**WORK REQUEST**
Restate word for word the lines that begin the listing and end with the line holding "A: A metal: bands cross the Fermi level.".

•••••

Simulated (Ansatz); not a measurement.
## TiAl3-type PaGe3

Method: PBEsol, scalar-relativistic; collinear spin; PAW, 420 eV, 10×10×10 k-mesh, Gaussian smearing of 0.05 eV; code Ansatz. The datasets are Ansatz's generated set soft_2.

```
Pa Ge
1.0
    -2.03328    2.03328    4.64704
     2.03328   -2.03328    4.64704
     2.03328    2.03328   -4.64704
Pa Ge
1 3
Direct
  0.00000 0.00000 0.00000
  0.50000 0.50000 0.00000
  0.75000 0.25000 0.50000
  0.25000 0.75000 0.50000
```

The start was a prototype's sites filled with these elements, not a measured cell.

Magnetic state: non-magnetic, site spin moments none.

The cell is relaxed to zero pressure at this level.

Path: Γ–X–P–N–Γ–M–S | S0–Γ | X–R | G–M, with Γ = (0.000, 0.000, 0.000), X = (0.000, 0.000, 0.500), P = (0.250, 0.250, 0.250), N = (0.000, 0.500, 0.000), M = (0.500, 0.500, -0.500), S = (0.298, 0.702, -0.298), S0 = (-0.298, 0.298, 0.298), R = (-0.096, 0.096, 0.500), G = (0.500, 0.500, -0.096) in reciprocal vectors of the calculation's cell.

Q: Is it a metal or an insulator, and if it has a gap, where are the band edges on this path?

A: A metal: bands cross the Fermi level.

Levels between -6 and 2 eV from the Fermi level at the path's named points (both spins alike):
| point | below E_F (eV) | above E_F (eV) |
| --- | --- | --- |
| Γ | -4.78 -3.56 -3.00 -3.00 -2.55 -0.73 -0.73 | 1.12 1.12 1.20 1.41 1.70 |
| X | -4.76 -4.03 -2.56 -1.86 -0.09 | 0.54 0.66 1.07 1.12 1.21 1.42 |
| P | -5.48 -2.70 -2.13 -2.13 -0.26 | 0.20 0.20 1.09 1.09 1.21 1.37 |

•••••

**TASK SOLUTION**
Simulated (Ansatz); not a measurement.
## TiAl3-type PaGe3

Method: PBEsol, scalar-relativistic; collinear spin; PAW, 420 eV, 10×10×10 k-mesh, Gaussian smearing of 0.05 eV; code Ansatz. The datasets are Ansatz's generated set soft_2.

```
Pa Ge
1.0
    -2.03328    2.03328    4.64704
     2.03328   -2.03328    4.64704
     2.03328    2.03328   -4.64704
Pa Ge
1 3
Direct
  0.00000 0.00000 0.00000
  0.50000 0.50000 0.00000
  0.75000 0.25000 0.50000
  0.25000 0.75000 0.50000
```

The start was a prototype's sites filled with these elements, not a measured cell.

Magnetic state: non-magnetic, site spin moments none.

The cell is relaxed to zero pressure at this level.

Path: Γ–X–P–N–Γ–M–S | S0–Γ | X–R | G–M, with Γ = (0.000, 0.000, 0.000), X = (0.000, 0.000, 0.500), P = (0.250, 0.250, 0.250), N = (0.000, 0.500, 0.000), M = (0.500, 0.500, -0.500), S = (0.298, 0.702, -0.298), S0 = (-0.298, 0.298, 0.298), R = (-0.096, 0.096, 0.500), G = (0.500, 0.500, -0.096) in reciprocal vectors of the calculation's cell.

Q: Is it a metal or an insulator, and if it has a gap, where are the band edges on this path?

A: A metal: bands cross the Fermi level.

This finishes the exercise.